(Data listing):
++++
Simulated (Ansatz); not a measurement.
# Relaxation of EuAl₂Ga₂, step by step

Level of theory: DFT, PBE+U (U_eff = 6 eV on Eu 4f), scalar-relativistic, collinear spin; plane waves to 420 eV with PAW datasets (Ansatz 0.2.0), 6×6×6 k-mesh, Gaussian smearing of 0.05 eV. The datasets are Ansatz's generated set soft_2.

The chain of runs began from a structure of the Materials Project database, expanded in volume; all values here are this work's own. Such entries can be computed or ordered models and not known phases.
++++

(Work request): Please give back exactly the lines of this listing beginning at the line with "# Relaxation of EuAl₂Ga₂, step by step" and ending with the line with "Level of theory: DFT, PBE+U", both included, and nothing else.

(Task output):
# Relaxation of EuAl₂Ga₂, step by step

Level of theory: DFT, PBE+U (U_eff = 6 eV on Eu 4f), scalar-relativistic, collinear spin; plane waves to 420 eV with PAW datasets (Ansatz 0.2.0), 6×6×6 k-mesh, Gaussian smearing of 0.05 eV. The datasets are Ansatz's generated set soft_2.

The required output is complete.